▶ ASSIGNMENT
Transcribe, word for word and without additions, each line below from the one containing "21 atoms, charge" through the one containing "Q: Estimate the", both ends included.

▶ PROVIDED INFORMATION

────────────────

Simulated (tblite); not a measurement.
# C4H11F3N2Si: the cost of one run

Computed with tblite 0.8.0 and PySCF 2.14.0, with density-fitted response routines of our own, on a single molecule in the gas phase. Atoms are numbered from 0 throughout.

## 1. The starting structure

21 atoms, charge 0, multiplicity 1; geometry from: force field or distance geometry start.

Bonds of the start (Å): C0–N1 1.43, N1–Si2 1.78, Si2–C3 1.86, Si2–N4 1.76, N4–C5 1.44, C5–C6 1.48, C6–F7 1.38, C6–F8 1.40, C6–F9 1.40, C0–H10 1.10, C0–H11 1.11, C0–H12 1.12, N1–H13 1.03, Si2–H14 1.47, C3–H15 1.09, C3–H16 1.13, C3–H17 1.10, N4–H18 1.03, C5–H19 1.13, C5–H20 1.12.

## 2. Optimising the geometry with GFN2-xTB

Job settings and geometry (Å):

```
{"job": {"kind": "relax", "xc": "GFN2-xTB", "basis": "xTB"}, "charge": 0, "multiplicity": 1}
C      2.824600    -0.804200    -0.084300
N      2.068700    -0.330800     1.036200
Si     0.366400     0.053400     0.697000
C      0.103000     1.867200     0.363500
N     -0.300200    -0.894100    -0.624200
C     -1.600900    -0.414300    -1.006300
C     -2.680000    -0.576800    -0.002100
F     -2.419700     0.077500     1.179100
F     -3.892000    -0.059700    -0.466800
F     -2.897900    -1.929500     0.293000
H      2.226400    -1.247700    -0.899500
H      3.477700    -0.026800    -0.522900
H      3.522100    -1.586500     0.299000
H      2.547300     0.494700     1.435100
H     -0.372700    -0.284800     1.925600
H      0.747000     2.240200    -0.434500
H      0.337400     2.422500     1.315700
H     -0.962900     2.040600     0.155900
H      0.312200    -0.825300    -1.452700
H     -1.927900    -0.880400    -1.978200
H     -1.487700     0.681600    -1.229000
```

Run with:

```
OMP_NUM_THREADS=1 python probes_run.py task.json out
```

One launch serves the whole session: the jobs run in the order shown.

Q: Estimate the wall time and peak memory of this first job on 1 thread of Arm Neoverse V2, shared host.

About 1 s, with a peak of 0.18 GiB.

────────────────

▶ RESPONSE
21 atoms, charge 0, multiplicity 1; geometry from: force field or distance geometry start.

Bonds of the start (Å): C0–N1 1.43, N1–Si2 1.78, Si2–C3 1.86, Si2–N4 1.76, N4–C5 1.44, C5–C6 1.48, C6–F7 1.38, C6–F8 1.40, C6–F9 1.40, C0–H10 1.10, C0–H11 1.11, C0–H12 1.12, N1–H13 1.03, Si2–H14 1.47, C3–H15 1.09, C3–H16 1.13, C3–H17 1.10, N4–H18 1.03, C5–H19 1.13, C5–H20 1.12.

## 2. Optimising the geometry with GFN2-xTB

Job settings and geometry (Å):

```
{"job": {"kind": "relax", "xc": "GFN2-xTB", "basis": "xTB"}, "charge": 0, "multiplicity": 1}
C      2.824600    -0.804200    -0.084300
N      2.068700    -0.330800     1.036200
Si     0.366400     0.053400     0.697000
C      0.103000     1.867200     0.363500
N     -0.300200    -0.894100    -0.624200
C     -1.600900    -0.414300    -1.006300
C     -2.680000    -0.576800    -0.002100
F     -2.419700     0.077500     1.179100
F     -3.892000    -0.059700    -0.466800
F     -2.897900    -1.929500     0.293000
H      2.226400    -1.247700    -0.899500
H      3.477700    -0.026800    -0.522900
H      3.522100    -1.586500     0.299000
H      2.547300     0.494700     1.435100
H     -0.372700    -0.284800     1.925600
H      0.747000     2.240200    -0.434500
H      0.337400     2.422500     1.315700
H     -0.962900     2.040600     0.155900
H      0.312200    -0.825300    -1.452700
H     -1.927900    -0.880400    -1.978200
H     -1.487700     0.681600    -1.229000
```

Run with:

```
OMP_NUM_THREADS=1 python probes_run.py task.json out
```

One launch serves the whole session: the jobs run in the order shown.

Q: Estimate the wall time and peak memory of this first job on 1 thread of Arm Neoverse V2, shared host.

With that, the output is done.